- [Listed records]
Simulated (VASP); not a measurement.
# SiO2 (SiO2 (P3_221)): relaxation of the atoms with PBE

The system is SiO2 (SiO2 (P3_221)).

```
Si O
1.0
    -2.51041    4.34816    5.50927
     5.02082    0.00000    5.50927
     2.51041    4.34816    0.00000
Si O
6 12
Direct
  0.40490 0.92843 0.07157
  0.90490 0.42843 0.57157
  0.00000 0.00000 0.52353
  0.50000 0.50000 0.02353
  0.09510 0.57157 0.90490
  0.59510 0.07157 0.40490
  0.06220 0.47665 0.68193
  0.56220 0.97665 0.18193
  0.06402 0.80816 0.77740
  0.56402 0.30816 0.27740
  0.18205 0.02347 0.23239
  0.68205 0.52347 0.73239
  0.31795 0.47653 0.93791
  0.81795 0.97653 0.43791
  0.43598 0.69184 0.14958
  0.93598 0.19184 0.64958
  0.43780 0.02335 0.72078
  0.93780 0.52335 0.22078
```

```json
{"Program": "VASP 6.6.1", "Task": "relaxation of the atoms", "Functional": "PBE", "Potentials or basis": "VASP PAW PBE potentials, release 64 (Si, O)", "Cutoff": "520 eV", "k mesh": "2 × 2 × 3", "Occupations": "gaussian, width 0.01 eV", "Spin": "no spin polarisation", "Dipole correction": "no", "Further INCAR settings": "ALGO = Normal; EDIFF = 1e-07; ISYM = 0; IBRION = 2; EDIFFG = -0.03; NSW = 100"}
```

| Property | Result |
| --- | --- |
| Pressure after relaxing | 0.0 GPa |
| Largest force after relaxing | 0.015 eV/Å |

- [Work item]
Starting with the first line of the data above, copy each line exactly until you reach the line with "relaxing | 0.0 GPa |"; include that line as well.

- [Answer box]
Simulated (VASP); not a measurement.
# SiO2 (SiO2 (P3_221)): relaxation of the atoms with PBE

The system is SiO2 (SiO2 (P3_221)).

```
Si O
1.0
    -2.51041    4.34816    5.50927
     5.02082    0.00000    5.50927
     2.51041    4.34816    0.00000
Si O
6 12
Direct
  0.40490 0.92843 0.07157
  0.90490 0.42843 0.57157
  0.00000 0.00000 0.52353
  0.50000 0.50000 0.02353
  0.09510 0.57157 0.90490
  0.59510 0.07157 0.40490
  0.06220 0.47665 0.68193
  0.56220 0.97665 0.18193
  0.06402 0.80816 0.77740
  0.56402 0.30816 0.27740
  0.18205 0.02347 0.23239
  0.68205 0.52347 0.73239
  0.31795 0.47653 0.93791
  0.81795 0.97653 0.43791
  0.43598 0.69184 0.14958
  0.93598 0.19184 0.64958
  0.43780 0.02335 0.72078
  0.93780 0.52335 0.22078
```

```json
{"Program": "VASP 6.6.1", "Task": "relaxation of the atoms", "Functional": "PBE", "Potentials or basis": "VASP PAW PBE potentials, release 64 (Si, O)", "Cutoff": "520 eV", "k mesh": "2 × 2 × 3", "Occupations": "gaussian, width 0.01 eV", "Spin": "no spin polarisation", "Dipole correction": "no", "Further INCAR settings": "ALGO = Normal; EDIFF = 1e-07; ISYM = 0; IBRION = 2; EDIFFG = -0.03; NSW = 100"}
```

| Property | Result |
| --- | --- |
| Pressure after relaxing | 0.0 GPa |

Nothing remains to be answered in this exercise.